## [Required action]
Copy out each line from the start of the material below until the line with "Cl atoms on", that line included.

*** Opening of Record extracts ***

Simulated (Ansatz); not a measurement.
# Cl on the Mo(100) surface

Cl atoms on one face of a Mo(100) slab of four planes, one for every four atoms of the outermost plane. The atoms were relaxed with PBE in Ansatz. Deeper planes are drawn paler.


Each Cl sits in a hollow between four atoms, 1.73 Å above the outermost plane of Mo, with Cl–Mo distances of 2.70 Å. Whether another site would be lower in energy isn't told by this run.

*** Close of Record extracts ***

## [Your response]
Simulated (Ansatz); not a measurement.
# Cl on the Mo(100) surface

Cl atoms on one face of a Mo(100) slab of four planes, one for every four atoms of the outermost plane. The atoms were relaxed with PBE in Ansatz. Deeper planes are drawn paler.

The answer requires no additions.